* ASSIGNED TASK *
Output each line of the listing that follows, with every character kept as it is.

* DATA EXTRACT *
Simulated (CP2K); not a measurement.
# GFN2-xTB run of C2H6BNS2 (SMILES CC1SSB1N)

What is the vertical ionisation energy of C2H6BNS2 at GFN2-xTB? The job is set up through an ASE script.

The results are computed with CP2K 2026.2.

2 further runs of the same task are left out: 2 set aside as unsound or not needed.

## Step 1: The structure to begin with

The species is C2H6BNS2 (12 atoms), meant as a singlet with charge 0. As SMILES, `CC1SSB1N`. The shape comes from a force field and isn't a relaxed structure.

* TASK RESPONSE *
Simulated (CP2K); not a measurement.
# GFN2-xTB run of C2H6BNS2 (SMILES CC1SSB1N)

What is the vertical ionisation energy of C2H6BNS2 at GFN2-xTB? The job is set up through an ASE script.

The results are computed with CP2K 2026.2.

2 further runs of the same task are left out: 2 set aside as unsound or not needed.

## Step 1: The structure to begin with

The species is C2H6BNS2 (12 atoms), meant as a singlet with charge 0. As SMILES, `CC1SSB1N`. The shape comes from a force field and isn't a relaxed structure.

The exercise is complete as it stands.